* _Data under study_
=== Section Start ===

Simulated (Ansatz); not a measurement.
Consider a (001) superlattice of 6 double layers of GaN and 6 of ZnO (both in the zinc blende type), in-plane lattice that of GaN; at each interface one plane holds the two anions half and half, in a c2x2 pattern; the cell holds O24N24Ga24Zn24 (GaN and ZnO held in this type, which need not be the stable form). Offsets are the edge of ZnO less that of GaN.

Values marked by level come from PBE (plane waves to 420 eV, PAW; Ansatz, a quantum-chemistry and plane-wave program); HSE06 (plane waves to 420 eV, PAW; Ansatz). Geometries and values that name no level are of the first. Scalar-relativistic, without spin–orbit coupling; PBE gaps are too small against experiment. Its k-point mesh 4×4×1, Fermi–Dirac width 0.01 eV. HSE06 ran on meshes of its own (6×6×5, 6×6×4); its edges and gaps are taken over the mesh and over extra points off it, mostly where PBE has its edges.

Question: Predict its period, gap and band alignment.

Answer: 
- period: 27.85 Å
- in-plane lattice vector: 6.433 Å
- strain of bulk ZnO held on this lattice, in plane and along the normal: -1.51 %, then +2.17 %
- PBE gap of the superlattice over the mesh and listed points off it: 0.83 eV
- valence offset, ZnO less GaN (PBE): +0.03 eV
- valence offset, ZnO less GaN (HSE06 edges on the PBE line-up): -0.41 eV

=== Section End ===

* _Assignment_
Using the records above, copy word for word the line with "- strain of", the line with "- valence offset, ZnO less GaN (PBE): +0.03", and every line between them.

* _Task answer_
- strain of bulk ZnO held on this lattice, in plane and along the normal: -1.51 %, then +2.17 %
- PBE gap of the superlattice over the mesh and listed points off it: 0.83 eV
- valence offset, ZnO less GaN (PBE): +0.03 eV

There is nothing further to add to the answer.